Work task => Starting at the first line of the entries below, output every line exactly, up to and including the line with "## 1. The system as given".

━━━━━ Data extract

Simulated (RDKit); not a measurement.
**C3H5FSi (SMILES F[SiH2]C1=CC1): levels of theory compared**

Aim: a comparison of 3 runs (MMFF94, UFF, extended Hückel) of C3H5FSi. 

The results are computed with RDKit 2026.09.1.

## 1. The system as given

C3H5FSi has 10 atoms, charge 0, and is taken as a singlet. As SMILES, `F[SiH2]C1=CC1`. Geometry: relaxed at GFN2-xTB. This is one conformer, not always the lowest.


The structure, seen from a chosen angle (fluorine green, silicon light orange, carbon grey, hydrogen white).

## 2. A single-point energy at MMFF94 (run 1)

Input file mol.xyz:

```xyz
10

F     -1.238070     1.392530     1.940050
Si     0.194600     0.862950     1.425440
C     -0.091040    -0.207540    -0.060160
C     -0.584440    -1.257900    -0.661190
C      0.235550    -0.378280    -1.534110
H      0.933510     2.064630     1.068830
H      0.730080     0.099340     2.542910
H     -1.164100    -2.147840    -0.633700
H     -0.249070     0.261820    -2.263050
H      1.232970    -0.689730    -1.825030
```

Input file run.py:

━━━━━━━━━━

Response area =>
Simulated (RDKit); not a measurement.
**C3H5FSi (SMILES F[SiH2]C1=CC1): levels of theory compared**

Aim: a comparison of 3 runs (MMFF94, UFF, extended Hückel) of C3H5FSi. 

The results are computed with RDKit 2026.09.1.

## 1. The system as given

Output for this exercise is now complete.